****************************************

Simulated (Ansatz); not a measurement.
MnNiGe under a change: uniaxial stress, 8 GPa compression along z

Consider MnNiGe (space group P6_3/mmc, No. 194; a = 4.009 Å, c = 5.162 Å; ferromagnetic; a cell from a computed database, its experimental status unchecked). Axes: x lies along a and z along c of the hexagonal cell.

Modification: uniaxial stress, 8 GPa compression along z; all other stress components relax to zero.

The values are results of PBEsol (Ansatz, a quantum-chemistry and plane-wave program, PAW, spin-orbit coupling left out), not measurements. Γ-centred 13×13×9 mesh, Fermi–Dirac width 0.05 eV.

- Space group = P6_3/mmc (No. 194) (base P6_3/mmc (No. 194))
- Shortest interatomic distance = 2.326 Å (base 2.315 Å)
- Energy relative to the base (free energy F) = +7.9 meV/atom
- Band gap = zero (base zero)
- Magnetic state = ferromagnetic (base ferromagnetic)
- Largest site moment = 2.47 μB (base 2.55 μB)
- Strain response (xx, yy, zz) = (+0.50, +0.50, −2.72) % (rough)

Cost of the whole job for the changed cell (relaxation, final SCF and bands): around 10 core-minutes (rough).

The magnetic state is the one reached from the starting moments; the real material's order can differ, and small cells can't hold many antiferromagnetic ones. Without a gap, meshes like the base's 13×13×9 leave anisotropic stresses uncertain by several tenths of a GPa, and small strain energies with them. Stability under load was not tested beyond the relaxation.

****************************************

▶ **WORK INSTRUCTION**:
Given the records above, return exactly the lines starting at the line containing "- Magnetic state" and ending at the line containing "Cost of the", including both.

▶ **ANSWER BOX**:
- Magnetic state = ferromagnetic (base ferromagnetic)
- Largest site moment = 2.47 μB (base 2.55 μB)
- Strain response (xx, yy, zz) = (+0.50, +0.50, −2.72) % (rough)

Cost of the whole job for the changed cell (relaxation, final SCF and bands): around 10 core-minutes (rough).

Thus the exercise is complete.